MATERIAL PROVIDED:
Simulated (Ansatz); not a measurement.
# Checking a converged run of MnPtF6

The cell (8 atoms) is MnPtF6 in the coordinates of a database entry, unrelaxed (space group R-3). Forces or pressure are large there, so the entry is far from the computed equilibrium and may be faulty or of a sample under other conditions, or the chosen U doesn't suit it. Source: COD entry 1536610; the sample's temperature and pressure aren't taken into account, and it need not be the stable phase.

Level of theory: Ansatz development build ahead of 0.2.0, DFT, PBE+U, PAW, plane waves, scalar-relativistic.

EXERCISE: What is needed is each line of the data, printed exactly.

TASK ANSWER:
Simulated (Ansatz); not a measurement.
# Checking a converged run of MnPtF6

The cell (8 atoms) is MnPtF6 in the coordinates of a database entry, unrelaxed (space group R-3). Forces or pressure are large there, so the entry is far from the computed equilibrium and may be faulty or of a sample under other conditions, or the chosen U doesn't suit it. Source: COD entry 1536610; the sample's temperature and pressure aren't taken into account, and it need not be the stable phase.

Level of theory: Ansatz development build ahead of 0.2.0, DFT, PBE+U, PAW, plane waves, scalar-relativistic.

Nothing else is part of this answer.